• **Requirement**: What is wanted is an exact copy of the lines from the top of the listing through the line containing "(2) No, it turns".

===== Provided data
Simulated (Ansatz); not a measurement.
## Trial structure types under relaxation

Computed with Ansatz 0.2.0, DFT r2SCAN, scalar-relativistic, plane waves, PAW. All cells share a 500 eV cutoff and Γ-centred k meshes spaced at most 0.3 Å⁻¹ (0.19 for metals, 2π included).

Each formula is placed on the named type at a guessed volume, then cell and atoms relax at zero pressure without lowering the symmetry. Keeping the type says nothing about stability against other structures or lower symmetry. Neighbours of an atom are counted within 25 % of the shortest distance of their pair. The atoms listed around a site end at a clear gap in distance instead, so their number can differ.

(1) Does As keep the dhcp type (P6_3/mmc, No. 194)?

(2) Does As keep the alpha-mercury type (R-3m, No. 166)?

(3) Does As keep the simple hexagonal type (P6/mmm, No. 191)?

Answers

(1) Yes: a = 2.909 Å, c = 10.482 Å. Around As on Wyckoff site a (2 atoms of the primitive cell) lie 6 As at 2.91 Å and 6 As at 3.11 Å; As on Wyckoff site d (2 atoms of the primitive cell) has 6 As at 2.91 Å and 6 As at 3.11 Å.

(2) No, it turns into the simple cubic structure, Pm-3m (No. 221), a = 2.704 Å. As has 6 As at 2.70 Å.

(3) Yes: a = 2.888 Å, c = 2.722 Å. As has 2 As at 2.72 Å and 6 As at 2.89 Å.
==========

• **Written reply**:
Simulated (Ansatz); not a measurement.
## Trial structure types under relaxation

Computed with Ansatz 0.2.0, DFT r2SCAN, scalar-relativistic, plane waves, PAW. All cells share a 500 eV cutoff and Γ-centred k meshes spaced at most 0.3 Å⁻¹ (0.19 for metals, 2π included).

Each formula is placed on the named type at a guessed volume, then cell and atoms relax at zero pressure without lowering the symmetry. Keeping the type says nothing about stability against other structures or lower symmetry. Neighbours of an atom are counted within 25 % of the shortest distance of their pair. The atoms listed around a site end at a clear gap in distance instead, so their number can differ.

(1) Does As keep the dhcp type (P6_3/mmc, No. 194)?

(2) Does As keep the alpha-mercury type (R-3m, No. 166)?

(3) Does As keep the simple hexagonal type (P6/mmm, No. 191)?

Answers

(1) Yes: a = 2.909 Å, c = 10.482 Å. Around As on Wyckoff site a (2 atoms of the primitive cell) lie 6 As at 2.91 Å and 6 As at 3.11 Å; As on Wyckoff site d (2 atoms of the primitive cell) has 6 As at 2.91 Å and 6 As at 3.11 Å.

(2) No, it turns into the simple cubic structure, Pm-3m (No. 221), a = 2.704 Å. As has 6 As at 2.70 Å.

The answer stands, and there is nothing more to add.